───── RECORDED INFORMATION

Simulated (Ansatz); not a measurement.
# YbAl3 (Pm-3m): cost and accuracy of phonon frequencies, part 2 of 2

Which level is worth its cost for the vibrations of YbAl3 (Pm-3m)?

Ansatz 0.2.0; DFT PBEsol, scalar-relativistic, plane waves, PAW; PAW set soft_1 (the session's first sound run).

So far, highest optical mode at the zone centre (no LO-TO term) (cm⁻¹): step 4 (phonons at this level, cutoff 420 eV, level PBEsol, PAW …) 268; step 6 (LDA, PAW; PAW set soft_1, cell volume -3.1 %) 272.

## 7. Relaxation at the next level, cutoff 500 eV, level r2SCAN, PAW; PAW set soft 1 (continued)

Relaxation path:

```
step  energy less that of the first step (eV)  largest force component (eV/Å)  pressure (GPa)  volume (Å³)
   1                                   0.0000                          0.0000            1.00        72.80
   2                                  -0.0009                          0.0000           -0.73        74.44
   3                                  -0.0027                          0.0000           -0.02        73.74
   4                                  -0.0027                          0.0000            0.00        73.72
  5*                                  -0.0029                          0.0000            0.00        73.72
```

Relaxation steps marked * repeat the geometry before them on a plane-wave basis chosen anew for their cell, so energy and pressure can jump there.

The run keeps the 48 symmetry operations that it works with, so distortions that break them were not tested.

──────────

ASSIGNED TASK:
Return the whole of the data, character for character.

RESULT:
Simulated (Ansatz); not a measurement.
# YbAl3 (Pm-3m): cost and accuracy of phonon frequencies, part 2 of 2

Which level is worth its cost for the vibrations of YbAl3 (Pm-3m)?

Ansatz 0.2.0; DFT PBEsol, scalar-relativistic, plane waves, PAW; PAW set soft_1 (the session's first sound run).

So far, highest optical mode at the zone centre (no LO-TO term) (cm⁻¹): step 4 (phonons at this level, cutoff 420 eV, level PBEsol, PAW …) 268; step 6 (LDA, PAW; PAW set soft_1, cell volume -3.1 %) 272.

## 7. Relaxation at the next level, cutoff 500 eV, level r2SCAN, PAW; PAW set soft 1 (continued)

Relaxation path:

```
step  energy less that of the first step (eV)  largest force component (eV/Å)  pressure (GPa)  volume (Å³)
   1                                   0.0000                          0.0000            1.00        72.80
   2                                  -0.0009                          0.0000           -0.73        74.44
   3                                  -0.0027                          0.0000           -0.02        73.74
   4                                  -0.0027                          0.0000            0.00        73.72
  5*                                  -0.0029                          0.0000            0.00        73.72
```

Relaxation steps marked * repeat the geometry before them on a plane-wave basis chosen anew for their cell, so energy and pressure can jump there.

The run keeps the 48 symmetry operations that it works with, so distortions that break them were not tested.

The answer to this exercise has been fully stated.